*** EXTRACTED MATERIAL Section Begins ***
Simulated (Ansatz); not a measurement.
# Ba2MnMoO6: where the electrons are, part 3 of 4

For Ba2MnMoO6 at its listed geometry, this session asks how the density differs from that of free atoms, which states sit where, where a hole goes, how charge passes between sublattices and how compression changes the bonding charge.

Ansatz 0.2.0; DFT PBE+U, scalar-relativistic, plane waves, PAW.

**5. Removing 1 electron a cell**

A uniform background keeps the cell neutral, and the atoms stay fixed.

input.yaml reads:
*** EXTRACTED MATERIAL Section Ends ***

Reproduce all of the data. Leave every line unchanged.

* [ANSWER SPACE]:
Simulated (Ansatz); not a measurement.
# Ba2MnMoO6: where the electrons are, part 3 of 4

For Ba2MnMoO6 at its listed geometry, this session asks how the density differs from that of free atoms, which states sit where, where a hole goes, how charge passes between sublattices and how compression changes the bonding charge.

Ansatz 0.2.0; DFT PBE+U, scalar-relativistic, plane waves, PAW.

**5. Removing 1 electron a cell**

A uniform background keeps the cell neutral, and the atoms stay fixed.

input.yaml reads:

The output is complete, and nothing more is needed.